**Information given:**
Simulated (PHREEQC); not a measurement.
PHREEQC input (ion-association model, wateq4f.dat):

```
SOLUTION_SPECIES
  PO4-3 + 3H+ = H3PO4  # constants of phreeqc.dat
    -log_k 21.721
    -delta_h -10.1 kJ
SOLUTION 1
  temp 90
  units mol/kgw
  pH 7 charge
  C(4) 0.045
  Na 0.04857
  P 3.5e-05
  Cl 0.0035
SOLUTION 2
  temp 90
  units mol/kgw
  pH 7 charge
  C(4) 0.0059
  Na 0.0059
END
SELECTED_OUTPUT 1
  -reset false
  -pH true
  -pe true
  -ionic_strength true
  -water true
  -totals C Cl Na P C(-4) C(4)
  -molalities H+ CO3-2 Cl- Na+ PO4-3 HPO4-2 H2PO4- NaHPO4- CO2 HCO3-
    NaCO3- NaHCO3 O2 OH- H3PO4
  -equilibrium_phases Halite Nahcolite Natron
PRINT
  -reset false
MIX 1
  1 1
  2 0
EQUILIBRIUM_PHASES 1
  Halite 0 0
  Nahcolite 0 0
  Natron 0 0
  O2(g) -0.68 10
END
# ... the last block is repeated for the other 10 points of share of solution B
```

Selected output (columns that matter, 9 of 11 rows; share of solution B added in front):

**Work request:** In your answer, repeat each line of the material word for word.

**Answer section:**
Simulated (PHREEQC); not a measurement.
PHREEQC input (ion-association model, wateq4f.dat):

```
SOLUTION_SPECIES
  PO4-3 + 3H+ = H3PO4  # constants of phreeqc.dat
    -log_k 21.721
    -delta_h -10.1 kJ
SOLUTION 1
  temp 90
  units mol/kgw
  pH 7 charge
  C(4) 0.045
  Na 0.04857
  P 3.5e-05
  Cl 0.0035
SOLUTION 2
  temp 90
  units mol/kgw
  pH 7 charge
  C(4) 0.0059
  Na 0.0059
END
SELECTED_OUTPUT 1
  -reset false
  -pH true
  -pe true
  -ionic_strength true
  -water true
  -totals C Cl Na P C(-4) C(4)
  -molalities H+ CO3-2 Cl- Na+ PO4-3 HPO4-2 H2PO4- NaHPO4- CO2 HCO3-
    NaCO3- NaHCO3 O2 OH- H3PO4
  -equilibrium_phases Halite Nahcolite Natron
PRINT
  -reset false
MIX 1
  1 1
  2 0
EQUILIBRIUM_PHASES 1
  Halite 0 0
  Nahcolite 0 0
  Natron 0 0
  O2(g) -0.68 10
END
# ... the last block is repeated for the other 10 points of share of solution B
```

Selected output (columns that matter, 9 of 11 rows; share of solution B added in front):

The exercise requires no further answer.